::::

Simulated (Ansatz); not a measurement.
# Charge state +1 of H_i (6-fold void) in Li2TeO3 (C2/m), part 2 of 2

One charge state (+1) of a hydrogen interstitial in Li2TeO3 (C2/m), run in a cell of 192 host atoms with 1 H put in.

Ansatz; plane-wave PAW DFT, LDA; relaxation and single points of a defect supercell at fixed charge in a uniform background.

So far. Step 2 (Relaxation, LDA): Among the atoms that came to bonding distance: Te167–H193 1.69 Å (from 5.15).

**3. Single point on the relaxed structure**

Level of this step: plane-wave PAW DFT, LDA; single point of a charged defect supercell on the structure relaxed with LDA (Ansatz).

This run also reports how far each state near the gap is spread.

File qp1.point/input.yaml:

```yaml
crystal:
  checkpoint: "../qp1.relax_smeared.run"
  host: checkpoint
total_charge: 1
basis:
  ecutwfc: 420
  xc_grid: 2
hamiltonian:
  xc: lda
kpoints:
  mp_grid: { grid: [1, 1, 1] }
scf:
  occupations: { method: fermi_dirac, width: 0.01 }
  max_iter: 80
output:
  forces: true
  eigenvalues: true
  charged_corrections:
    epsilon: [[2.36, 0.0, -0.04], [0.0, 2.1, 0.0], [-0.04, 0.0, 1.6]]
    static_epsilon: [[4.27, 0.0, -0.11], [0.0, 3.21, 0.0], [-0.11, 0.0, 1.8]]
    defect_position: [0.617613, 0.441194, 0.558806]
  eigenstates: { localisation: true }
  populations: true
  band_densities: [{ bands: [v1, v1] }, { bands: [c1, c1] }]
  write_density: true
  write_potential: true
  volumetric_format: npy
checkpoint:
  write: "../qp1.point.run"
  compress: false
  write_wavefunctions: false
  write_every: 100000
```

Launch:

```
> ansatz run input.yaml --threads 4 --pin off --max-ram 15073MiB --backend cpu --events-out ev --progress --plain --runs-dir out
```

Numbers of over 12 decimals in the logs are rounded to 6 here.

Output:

::::

• Assigned task: The answer must hold exactly the lines of the entries above, from the first line through the line that contains "Ansatz; plane-wave PAW", and no others.

• Written solution:
Simulated (Ansatz); not a measurement.
# Charge state +1 of H_i (6-fold void) in Li2TeO3 (C2/m), part 2 of 2

One charge state (+1) of a hydrogen interstitial in Li2TeO3 (C2/m), run in a cell of 192 host atoms with 1 H put in.

Ansatz; plane-wave PAW DFT, LDA; relaxation and single points of a defect supercell at fixed charge in a uniform background.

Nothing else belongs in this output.